● Data to examine
========

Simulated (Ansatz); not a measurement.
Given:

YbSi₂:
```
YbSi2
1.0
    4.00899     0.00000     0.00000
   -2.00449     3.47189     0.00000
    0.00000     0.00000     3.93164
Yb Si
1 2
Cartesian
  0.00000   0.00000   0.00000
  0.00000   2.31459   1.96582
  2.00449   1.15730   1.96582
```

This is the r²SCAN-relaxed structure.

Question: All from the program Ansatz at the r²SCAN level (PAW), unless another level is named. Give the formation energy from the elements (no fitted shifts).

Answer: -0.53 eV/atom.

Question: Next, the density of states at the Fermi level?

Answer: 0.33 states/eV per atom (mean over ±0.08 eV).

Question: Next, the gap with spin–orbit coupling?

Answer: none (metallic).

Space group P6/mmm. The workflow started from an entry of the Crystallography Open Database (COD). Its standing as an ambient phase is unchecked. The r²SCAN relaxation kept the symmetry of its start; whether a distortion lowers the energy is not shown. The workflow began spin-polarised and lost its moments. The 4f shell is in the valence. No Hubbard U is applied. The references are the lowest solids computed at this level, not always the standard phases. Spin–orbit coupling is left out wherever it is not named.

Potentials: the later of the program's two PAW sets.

========

● Exercise
Only the lines from the start of the listing through the line with "Question: Next, the density" should be repeated, each exactly as it stands.

● Answer box
Simulated (Ansatz); not a measurement.
Given:

YbSi₂:
```
YbSi2
1.0
    4.00899     0.00000     0.00000
   -2.00449     3.47189     0.00000
    0.00000     0.00000     3.93164
Yb Si
1 2
Cartesian
  0.00000   0.00000   0.00000
  0.00000   2.31459   1.96582
  2.00449   1.15730   1.96582
```

This is the r²SCAN-relaxed structure.

Question: All from the program Ansatz at the r²SCAN level (PAW), unless another level is named. Give the formation energy from the elements (no fitted shifts).

Answer: -0.53 eV/atom.

Question: Next, the density of states at the Fermi level?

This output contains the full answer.